» Activity
A verbatim copy of every entry is required. Produce it now.

» Given entries
***

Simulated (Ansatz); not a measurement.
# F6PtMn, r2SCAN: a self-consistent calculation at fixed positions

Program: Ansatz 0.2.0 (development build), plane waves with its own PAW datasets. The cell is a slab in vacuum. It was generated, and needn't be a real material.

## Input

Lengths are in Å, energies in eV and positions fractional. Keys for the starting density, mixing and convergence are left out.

***

» Answer area
Simulated (Ansatz); not a measurement.
# F6PtMn, r2SCAN: a self-consistent calculation at fixed positions

Program: Ansatz 0.2.0 (development build), plane waves with its own PAW datasets. The cell is a slab in vacuum. It was generated, and needn't be a real material.

## Input

Lengths are in Å, energies in eV and positions fractional. Keys for the starting density, mixing and convergence are left out.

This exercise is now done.